---------- DATA FOR ANALYSIS ----------
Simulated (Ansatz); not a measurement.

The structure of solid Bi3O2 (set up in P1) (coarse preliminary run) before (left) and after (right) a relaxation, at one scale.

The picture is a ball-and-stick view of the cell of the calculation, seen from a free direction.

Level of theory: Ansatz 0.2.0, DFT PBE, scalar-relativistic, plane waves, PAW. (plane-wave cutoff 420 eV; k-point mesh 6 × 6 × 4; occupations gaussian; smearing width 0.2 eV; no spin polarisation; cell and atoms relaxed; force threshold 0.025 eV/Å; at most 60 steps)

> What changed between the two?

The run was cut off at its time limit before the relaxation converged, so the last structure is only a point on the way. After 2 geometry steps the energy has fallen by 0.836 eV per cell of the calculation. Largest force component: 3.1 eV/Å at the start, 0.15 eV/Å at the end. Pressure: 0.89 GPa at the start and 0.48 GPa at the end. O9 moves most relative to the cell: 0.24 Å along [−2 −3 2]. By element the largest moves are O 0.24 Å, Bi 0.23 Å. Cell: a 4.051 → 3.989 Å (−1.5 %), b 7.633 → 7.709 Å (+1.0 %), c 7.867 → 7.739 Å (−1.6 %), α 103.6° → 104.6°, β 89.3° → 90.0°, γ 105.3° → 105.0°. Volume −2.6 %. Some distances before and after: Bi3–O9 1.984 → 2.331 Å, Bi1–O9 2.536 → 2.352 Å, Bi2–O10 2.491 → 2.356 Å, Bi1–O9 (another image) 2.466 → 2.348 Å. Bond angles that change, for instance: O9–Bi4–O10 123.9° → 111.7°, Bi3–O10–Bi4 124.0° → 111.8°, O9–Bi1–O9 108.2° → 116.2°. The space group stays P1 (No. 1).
----------

REQUIRED ACTION: Where the listing above reaches the line that contains "The picture is", start retyping, and finish with the line that contains "between the two?"; reproduce those lines exactly and no others.

YOUR RESPONSE:
The picture is a ball-and-stick view of the cell of the calculation, seen from a free direction.

Level of theory: Ansatz 0.2.0, DFT PBE, scalar-relativistic, plane waves, PAW. (plane-wave cutoff 420 eV; k-point mesh 6 × 6 × 4; occupations gaussian; smearing width 0.2 eV; no spin polarisation; cell and atoms relaxed; force threshold 0.025 eV/Å; at most 60 steps)

> What changed between the two?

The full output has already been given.